SUPPLIED DATA
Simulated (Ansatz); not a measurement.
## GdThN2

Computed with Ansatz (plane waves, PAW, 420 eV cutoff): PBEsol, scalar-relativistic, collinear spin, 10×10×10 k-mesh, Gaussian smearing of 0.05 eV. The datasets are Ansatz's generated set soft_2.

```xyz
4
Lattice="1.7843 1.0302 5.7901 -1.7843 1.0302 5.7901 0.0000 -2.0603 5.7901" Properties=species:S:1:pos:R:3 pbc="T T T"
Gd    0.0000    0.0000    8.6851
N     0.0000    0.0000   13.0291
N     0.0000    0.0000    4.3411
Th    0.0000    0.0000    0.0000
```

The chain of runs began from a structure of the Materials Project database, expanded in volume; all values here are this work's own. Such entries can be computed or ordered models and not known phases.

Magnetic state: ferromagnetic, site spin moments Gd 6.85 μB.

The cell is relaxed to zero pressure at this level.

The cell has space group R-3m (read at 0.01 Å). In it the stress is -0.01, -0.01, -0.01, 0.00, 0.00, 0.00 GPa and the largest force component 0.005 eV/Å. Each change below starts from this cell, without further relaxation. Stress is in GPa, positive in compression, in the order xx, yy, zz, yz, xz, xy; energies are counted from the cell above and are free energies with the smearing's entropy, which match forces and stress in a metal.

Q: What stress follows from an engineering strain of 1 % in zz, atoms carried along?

WORK ITEM
The answer must be a verbatim transcription of all the entries.

ANSWER BOX
Simulated (Ansatz); not a measurement.
## GdThN2

Computed with Ansatz (plane waves, PAW, 420 eV cutoff): PBEsol, scalar-relativistic, collinear spin, 10×10×10 k-mesh, Gaussian smearing of 0.05 eV. The datasets are Ansatz's generated set soft_2.

```xyz
4
Lattice="1.7843 1.0302 5.7901 -1.7843 1.0302 5.7901 0.0000 -2.0603 5.7901" Properties=species:S:1:pos:R:3 pbc="T T T"
Gd    0.0000    0.0000    8.6851
N     0.0000    0.0000   13.0291
N     0.0000    0.0000    4.3411
Th    0.0000    0.0000    0.0000
```

The chain of runs began from a structure of the Materials Project database, expanded in volume; all values here are this work's own. Such entries can be computed or ordered models and not known phases.

Magnetic state: ferromagnetic, site spin moments Gd 6.85 μB.

The cell is relaxed to zero pressure at this level.

The cell has space group R-3m (read at 0.01 Å). In it the stress is -0.01, -0.01, -0.01, 0.00, 0.00, 0.00 GPa and the largest force component 0.005 eV/Å. Each change below starts from this cell, without further relaxation. Stress is in GPa, positive in compression, in the order xx, yy, zz, yz, xz, xy; energies are counted from the cell above and are free energies with the smearing's entropy, which match forces and stress in a metal.

Q: What stress follows from an engineering strain of 1 % in zz, atoms carried along?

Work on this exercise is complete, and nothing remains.